Given records
▼

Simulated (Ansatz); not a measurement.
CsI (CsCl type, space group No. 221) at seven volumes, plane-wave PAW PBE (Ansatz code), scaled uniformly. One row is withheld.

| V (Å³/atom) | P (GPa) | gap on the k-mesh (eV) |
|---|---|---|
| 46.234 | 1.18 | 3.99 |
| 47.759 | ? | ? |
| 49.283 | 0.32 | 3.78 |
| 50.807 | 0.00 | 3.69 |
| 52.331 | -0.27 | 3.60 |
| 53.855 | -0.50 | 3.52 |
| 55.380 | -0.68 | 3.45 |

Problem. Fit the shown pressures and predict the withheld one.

▲

Work task
Retype the whole listing above. Please keep it exact.

Answer section
Simulated (Ansatz); not a measurement.
CsI (CsCl type, space group No. 221) at seven volumes, plane-wave PAW PBE (Ansatz code), scaled uniformly. One row is withheld.

| V (Å³/atom) | P (GPa) | gap on the k-mesh (eV) |
|---|---|---|
| 46.234 | 1.18 | 3.99 |
| 47.759 | ? | ? |
| 49.283 | 0.32 | 3.78 |
| 50.807 | 0.00 | 3.69 |
| 52.331 | -0.27 | 3.60 |
| 53.855 | -0.50 | 3.52 |
| 55.380 | -0.68 | 3.45 |

Problem. Fit the shown pressures and predict the withheld one.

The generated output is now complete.